Work task » When the line containing "Candidates are built" is found in the data below, copy it and each line after it through the line containing "All 220 starts", exactly and with no others.

Source material »
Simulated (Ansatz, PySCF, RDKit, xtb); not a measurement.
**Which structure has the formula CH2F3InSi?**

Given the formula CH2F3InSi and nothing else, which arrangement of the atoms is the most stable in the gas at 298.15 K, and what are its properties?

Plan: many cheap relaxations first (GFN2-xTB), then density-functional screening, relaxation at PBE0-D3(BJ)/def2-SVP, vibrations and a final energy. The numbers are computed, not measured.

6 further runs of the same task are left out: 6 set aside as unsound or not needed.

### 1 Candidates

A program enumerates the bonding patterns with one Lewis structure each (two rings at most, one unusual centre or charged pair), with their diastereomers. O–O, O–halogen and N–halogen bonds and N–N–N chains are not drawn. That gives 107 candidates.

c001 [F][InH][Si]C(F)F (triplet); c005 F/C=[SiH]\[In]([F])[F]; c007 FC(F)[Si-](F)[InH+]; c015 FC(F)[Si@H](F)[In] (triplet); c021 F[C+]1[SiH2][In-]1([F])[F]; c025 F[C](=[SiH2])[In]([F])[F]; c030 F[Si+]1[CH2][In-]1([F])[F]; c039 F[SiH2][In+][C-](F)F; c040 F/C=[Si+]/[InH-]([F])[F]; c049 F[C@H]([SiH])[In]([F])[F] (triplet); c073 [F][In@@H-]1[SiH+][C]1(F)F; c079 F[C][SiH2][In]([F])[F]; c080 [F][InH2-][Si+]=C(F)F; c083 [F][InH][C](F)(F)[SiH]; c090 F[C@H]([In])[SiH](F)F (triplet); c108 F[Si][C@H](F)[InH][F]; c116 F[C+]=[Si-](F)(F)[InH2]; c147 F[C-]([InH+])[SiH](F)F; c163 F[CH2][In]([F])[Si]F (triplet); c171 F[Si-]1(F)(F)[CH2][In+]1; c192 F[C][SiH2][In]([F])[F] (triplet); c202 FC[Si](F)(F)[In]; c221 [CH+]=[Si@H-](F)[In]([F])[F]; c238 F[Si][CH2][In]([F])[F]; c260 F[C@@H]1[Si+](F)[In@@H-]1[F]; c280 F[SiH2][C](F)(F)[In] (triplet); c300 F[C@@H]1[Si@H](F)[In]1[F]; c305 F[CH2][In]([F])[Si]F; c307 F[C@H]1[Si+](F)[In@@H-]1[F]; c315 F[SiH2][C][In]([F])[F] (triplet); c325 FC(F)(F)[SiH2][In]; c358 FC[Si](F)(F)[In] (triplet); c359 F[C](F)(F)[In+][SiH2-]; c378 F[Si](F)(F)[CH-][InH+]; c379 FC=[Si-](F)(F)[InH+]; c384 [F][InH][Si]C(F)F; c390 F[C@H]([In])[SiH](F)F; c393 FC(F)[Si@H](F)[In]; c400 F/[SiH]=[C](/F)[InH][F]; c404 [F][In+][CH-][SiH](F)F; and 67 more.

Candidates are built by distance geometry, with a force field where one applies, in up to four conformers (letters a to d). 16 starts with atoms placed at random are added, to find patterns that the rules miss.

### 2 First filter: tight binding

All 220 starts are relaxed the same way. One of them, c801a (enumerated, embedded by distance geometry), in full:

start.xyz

Answer space »
Candidates are built by distance geometry, with a force field where one applies, in up to four conformers (letters a to d). 16 starts with atoms placed at random are added, to find patterns that the rules miss.

### 2 First filter: tight binding

All 220 starts are relaxed the same way. One of them, c801a (enumerated, embedded by distance geometry), in full:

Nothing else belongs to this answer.